Record set
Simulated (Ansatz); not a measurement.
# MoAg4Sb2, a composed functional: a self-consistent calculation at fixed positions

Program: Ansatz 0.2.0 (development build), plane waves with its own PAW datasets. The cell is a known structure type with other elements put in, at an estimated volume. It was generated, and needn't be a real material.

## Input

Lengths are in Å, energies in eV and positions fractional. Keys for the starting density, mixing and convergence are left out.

Brief
What is needed is a word-for-word copy of the records.

Task response
Simulated (Ansatz); not a measurement.
# MoAg4Sb2, a composed functional: a self-consistent calculation at fixed positions

Program: Ansatz 0.2.0 (development build), plane waves with its own PAW datasets. The cell is a known structure type with other elements put in, at an estimated volume. It was generated, and needn't be a real material.

## Input

Lengths are in Å, energies in eV and positions fractional. Keys for the starting density, mixing and convergence are left out.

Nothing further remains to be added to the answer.